■ **Work item**
Repeat back every line of the data, exactly.

■ **Recorded data**
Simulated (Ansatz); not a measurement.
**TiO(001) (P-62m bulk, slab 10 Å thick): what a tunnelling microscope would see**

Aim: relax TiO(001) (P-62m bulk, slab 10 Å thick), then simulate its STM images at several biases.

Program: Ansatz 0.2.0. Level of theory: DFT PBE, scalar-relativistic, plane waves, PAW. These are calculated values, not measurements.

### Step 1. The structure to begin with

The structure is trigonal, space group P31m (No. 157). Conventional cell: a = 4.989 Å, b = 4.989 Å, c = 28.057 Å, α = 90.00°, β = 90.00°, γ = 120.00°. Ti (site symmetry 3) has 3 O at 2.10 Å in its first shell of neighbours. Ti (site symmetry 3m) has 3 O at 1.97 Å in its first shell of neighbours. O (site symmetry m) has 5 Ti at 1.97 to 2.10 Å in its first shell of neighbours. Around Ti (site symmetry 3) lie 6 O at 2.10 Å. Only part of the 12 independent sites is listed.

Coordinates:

■ **Problem solution**
Simulated (Ansatz); not a measurement.
**TiO(001) (P-62m bulk, slab 10 Å thick): what a tunnelling microscope would see**

Aim: relax TiO(001) (P-62m bulk, slab 10 Å thick), then simulate its STM images at several biases.

Program: Ansatz 0.2.0. Level of theory: DFT PBE, scalar-relativistic, plane waves, PAW. These are calculated values, not measurements.

### Step 1. The structure to begin with

The structure is trigonal, space group P31m (No. 157). Conventional cell: a = 4.989 Å, b = 4.989 Å, c = 28.057 Å, α = 90.00°, β = 90.00°, γ = 120.00°. Ti (site symmetry 3) has 3 O at 2.10 Å in its first shell of neighbours. Ti (site symmetry 3m) has 3 O at 1.97 Å in its first shell of neighbours. O (site symmetry m) has 5 Ti at 1.97 to 2.10 Å in its first shell of neighbours. Around Ti (site symmetry 3) lie 6 O at 2.10 Å. Only part of the 12 independent sites is listed.

Coordinates:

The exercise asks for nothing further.